◆ **Work item**
The answer must be an exact reproduction of the lines from the start of the records below through the line containing "H9 | 0.23 |", and nothing more.

+++ Data to examine
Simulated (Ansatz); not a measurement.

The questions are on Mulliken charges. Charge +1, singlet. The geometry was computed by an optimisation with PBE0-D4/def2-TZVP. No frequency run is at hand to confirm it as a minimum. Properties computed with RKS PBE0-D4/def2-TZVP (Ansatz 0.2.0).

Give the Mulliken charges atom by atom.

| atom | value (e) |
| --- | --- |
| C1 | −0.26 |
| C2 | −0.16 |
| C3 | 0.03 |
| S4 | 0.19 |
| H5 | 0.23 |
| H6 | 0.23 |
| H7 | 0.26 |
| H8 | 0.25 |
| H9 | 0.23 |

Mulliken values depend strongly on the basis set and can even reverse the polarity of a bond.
++++++

◆ **Task solution**
Simulated (Ansatz); not a measurement.

The questions are on Mulliken charges. Charge +1, singlet. The geometry was computed by an optimisation with PBE0-D4/def2-TZVP. No frequency run is at hand to confirm it as a minimum. Properties computed with RKS PBE0-D4/def2-TZVP (Ansatz 0.2.0).

Give the Mulliken charges atom by atom.

| atom | value (e) |
| --- | --- |
| C1 | −0.26 |
| C2 | −0.16 |
| C3 | 0.03 |
| S4 | 0.19 |
| H5 | 0.23 |
| H6 | 0.23 |
| H7 | 0.26 |
| H8 | 0.25 |
| H9 | 0.23 |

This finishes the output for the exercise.